-- WORK TASK --
Retype all of the entries that appear below, keeping them exactly as they are.

-- THE DATA --
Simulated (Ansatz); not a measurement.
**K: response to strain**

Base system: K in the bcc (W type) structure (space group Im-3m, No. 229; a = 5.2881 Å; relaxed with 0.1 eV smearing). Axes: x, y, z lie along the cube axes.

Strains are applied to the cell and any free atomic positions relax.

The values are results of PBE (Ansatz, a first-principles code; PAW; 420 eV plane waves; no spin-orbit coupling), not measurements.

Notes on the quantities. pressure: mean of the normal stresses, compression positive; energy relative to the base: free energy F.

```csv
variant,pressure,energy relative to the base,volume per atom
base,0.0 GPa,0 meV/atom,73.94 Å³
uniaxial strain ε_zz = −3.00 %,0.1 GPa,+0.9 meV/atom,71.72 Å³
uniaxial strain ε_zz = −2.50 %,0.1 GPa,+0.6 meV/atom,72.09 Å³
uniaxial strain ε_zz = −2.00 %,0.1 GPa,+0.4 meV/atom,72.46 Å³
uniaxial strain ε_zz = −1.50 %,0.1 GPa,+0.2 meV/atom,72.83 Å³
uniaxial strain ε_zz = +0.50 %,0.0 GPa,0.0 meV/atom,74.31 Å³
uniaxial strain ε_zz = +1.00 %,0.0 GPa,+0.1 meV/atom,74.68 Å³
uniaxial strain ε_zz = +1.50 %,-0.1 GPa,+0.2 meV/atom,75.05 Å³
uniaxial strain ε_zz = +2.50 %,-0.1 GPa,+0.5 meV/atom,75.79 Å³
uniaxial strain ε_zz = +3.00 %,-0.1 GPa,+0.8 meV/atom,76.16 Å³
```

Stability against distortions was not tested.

-- RESPONSE BOX --
Simulated (Ansatz); not a measurement.
**K: response to strain**

Base system: K in the bcc (W type) structure (space group Im-3m, No. 229; a = 5.2881 Å; relaxed with 0.1 eV smearing). Axes: x, y, z lie along the cube axes.

Strains are applied to the cell and any free atomic positions relax.

The values are results of PBE (Ansatz, a first-principles code; PAW; 420 eV plane waves; no spin-orbit coupling), not measurements.

Notes on the quantities. pressure: mean of the normal stresses, compression positive; energy relative to the base: free energy F.

```csv
variant,pressure,energy relative to the base,volume per atom
base,0.0 GPa,0 meV/atom,73.94 Å³
uniaxial strain ε_zz = −3.00 %,0.1 GPa,+0.9 meV/atom,71.72 Å³
uniaxial strain ε_zz = −2.50 %,0.1 GPa,+0.6 meV/atom,72.09 Å³
uniaxial strain ε_zz = −2.00 %,0.1 GPa,+0.4 meV/atom,72.46 Å³
uniaxial strain ε_zz = −1.50 %,0.1 GPa,+0.2 meV/atom,72.83 Å³
uniaxial strain ε_zz = +0.50 %,0.0 GPa,0.0 meV/atom,74.31 Å³
uniaxial strain ε_zz = +1.00 %,0.0 GPa,+0.1 meV/atom,74.68 Å³
uniaxial strain ε_zz = +1.50 %,-0.1 GPa,+0.2 meV/atom,75.05 Å³
uniaxial strain ε_zz = +2.50 %,-0.1 GPa,+0.5 meV/atom,75.79 Å³
uniaxial strain ε_zz = +3.00 %,-0.1 GPa,+0.8 meV/atom,76.16 Å³
```

Stability against distortions was not tested.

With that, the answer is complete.